ENTRIES SHOWN =>
============

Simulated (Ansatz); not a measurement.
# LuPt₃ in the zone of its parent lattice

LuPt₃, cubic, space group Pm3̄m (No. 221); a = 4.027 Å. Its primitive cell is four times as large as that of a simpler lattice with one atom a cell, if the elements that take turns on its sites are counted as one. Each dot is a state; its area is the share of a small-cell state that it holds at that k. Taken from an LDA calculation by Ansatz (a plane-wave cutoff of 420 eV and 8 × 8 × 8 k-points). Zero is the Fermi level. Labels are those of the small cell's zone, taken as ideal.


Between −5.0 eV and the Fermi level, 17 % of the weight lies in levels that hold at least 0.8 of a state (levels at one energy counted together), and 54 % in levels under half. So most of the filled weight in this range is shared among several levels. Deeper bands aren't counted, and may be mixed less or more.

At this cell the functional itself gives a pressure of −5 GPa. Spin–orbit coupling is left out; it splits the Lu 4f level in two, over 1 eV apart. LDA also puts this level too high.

============

REQUIREMENT =>
Word for word, reproduce every line of the data.

YOUR RESPONSE =>
Simulated (Ansatz); not a measurement.
# LuPt₃ in the zone of its parent lattice

LuPt₃, cubic, space group Pm3̄m (No. 221); a = 4.027 Å. Its primitive cell is four times as large as that of a simpler lattice with one atom a cell, if the elements that take turns on its sites are counted as one. Each dot is a state; its area is the share of a small-cell state that it holds at that k. Taken from an LDA calculation by Ansatz (a plane-wave cutoff of 420 eV and 8 × 8 × 8 k-points). Zero is the Fermi level. Labels are those of the small cell's zone, taken as ideal.


Between −5.0 eV and the Fermi level, 17 % of the weight lies in levels that hold at least 0.8 of a state (levels at one energy counted together), and 54 % in levels under half. So most of the filled weight in this range is shared among several levels. Deeper bands aren't counted, and may be mixed less or more.

At this cell the functional itself gives a pressure of −5 GPa. Spin–orbit coupling is left out; it splits the Lu 4f level in two, over 1 eV apart. LDA also puts this level too high.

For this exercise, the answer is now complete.